[Opening Excerpted data section]

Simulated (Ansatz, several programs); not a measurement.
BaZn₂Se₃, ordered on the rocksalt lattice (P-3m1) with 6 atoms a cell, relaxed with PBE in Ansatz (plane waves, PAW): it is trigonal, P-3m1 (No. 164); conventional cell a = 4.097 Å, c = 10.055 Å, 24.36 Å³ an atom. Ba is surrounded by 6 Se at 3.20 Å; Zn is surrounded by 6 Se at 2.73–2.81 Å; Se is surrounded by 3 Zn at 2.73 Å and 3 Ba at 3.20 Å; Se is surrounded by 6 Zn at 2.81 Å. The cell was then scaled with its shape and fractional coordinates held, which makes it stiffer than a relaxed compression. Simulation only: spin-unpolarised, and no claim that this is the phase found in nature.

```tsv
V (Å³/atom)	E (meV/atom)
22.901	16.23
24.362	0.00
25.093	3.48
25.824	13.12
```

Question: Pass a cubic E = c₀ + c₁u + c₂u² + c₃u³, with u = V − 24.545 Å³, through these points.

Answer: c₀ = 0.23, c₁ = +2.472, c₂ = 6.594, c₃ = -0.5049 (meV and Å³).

[Closing Excerpted data section]

Task item:
The listing above should be transcribed in full, exactly as written.

Exercise answer:
Simulated (Ansatz, several programs); not a measurement.
BaZn₂Se₃, ordered on the rocksalt lattice (P-3m1) with 6 atoms a cell, relaxed with PBE in Ansatz (plane waves, PAW): it is trigonal, P-3m1 (No. 164); conventional cell a = 4.097 Å, c = 10.055 Å, 24.36 Å³ an atom. Ba is surrounded by 6 Se at 3.20 Å; Zn is surrounded by 6 Se at 2.73–2.81 Å; Se is surrounded by 3 Zn at 2.73 Å and 3 Ba at 3.20 Å; Se is surrounded by 6 Zn at 2.81 Å. The cell was then scaled with its shape and fractional coordinates held, which makes it stiffer than a relaxed compression. Simulation only: spin-unpolarised, and no claim that this is the phase found in nature.

```tsv
V (Å³/atom)	E (meV/atom)
22.901	16.23
24.362	0.00
25.093	3.48
25.824	13.12
```

Question: Pass a cubic E = c₀ + c₁u + c₂u² + c₃u³, with u = V − 24.545 Å³, through these points.

Answer: c₀ = 0.23, c₁ = +2.472, c₂ = 6.594, c₃ = -0.5049 (meV and Å³).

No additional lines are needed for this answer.